● **THE DATA**
================================
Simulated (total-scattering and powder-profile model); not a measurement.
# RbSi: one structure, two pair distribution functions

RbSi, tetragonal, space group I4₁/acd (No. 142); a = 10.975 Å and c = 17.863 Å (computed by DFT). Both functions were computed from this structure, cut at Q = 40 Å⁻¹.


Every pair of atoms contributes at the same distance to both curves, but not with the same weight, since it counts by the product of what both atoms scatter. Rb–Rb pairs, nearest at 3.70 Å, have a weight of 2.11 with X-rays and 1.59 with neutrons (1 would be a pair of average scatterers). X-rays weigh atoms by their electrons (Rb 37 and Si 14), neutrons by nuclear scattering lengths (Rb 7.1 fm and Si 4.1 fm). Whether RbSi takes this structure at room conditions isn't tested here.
================================

● **ACTION ITEM**
Every record above must be duplicated exactly.

● **YOUR RESPONSE**
Simulated (total-scattering and powder-profile model); not a measurement.
# RbSi: one structure, two pair distribution functions

RbSi, tetragonal, space group I4₁/acd (No. 142); a = 10.975 Å and c = 17.863 Å (computed by DFT). Both functions were computed from this structure, cut at Q = 40 Å⁻¹.


Every pair of atoms contributes at the same distance to both curves, but not with the same weight, since it counts by the product of what both atoms scatter. Rb–Rb pairs, nearest at 3.70 Å, have a weight of 2.11 with X-rays and 1.59 with neutrons (1 would be a pair of average scatterers). X-rays weigh atoms by their electrons (Rb 37 and Si 14), neutrons by nuclear scattering lengths (Rb 7.1 fm and Si 4.1 fm). Whether RbSi takes this structure at room conditions isn't tested here.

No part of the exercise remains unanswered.